• _Information given_
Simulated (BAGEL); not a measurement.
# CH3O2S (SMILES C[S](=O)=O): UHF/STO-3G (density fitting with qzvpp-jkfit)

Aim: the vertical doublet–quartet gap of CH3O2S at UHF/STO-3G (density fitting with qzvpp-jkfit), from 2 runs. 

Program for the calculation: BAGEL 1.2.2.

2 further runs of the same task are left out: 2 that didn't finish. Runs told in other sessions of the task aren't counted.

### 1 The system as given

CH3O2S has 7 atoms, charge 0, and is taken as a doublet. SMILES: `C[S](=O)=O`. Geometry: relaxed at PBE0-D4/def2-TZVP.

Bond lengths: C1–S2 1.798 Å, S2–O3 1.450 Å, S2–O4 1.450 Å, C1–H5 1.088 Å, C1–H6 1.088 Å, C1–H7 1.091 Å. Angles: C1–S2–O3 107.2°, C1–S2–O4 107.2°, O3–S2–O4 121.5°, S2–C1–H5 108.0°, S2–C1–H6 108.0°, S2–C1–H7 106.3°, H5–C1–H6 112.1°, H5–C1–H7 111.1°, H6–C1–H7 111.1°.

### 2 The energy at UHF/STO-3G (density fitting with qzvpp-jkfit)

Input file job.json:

• _Exercise_
From the start of the data to the line that holds "### 2 The energy", retype each line exactly, with both ends included.

• _Exercise response_
Simulated (BAGEL); not a measurement.
# CH3O2S (SMILES C[S](=O)=O): UHF/STO-3G (density fitting with qzvpp-jkfit)

Aim: the vertical doublet–quartet gap of CH3O2S at UHF/STO-3G (density fitting with qzvpp-jkfit), from 2 runs. 

Program for the calculation: BAGEL 1.2.2.

2 further runs of the same task are left out: 2 that didn't finish. Runs told in other sessions of the task aren't counted.

### 1 The system as given

CH3O2S has 7 atoms, charge 0, and is taken as a doublet. SMILES: `C[S](=O)=O`. Geometry: relaxed at PBE0-D4/def2-TZVP.

Bond lengths: C1–S2 1.798 Å, S2–O3 1.450 Å, S2–O4 1.450 Å, C1–H5 1.088 Å, C1–H6 1.088 Å, C1–H7 1.091 Å. Angles: C1–S2–O3 107.2°, C1–S2–O4 107.2°, O3–S2–O4 121.5°, S2–C1–H5 108.0°, S2–C1–H6 108.0°, S2–C1–H7 106.3°, H5–C1–H6 112.1°, H5–C1–H7 111.1°, H6–C1–H7 111.1°.

### 2 The energy at UHF/STO-3G (density fitting with qzvpp-jkfit)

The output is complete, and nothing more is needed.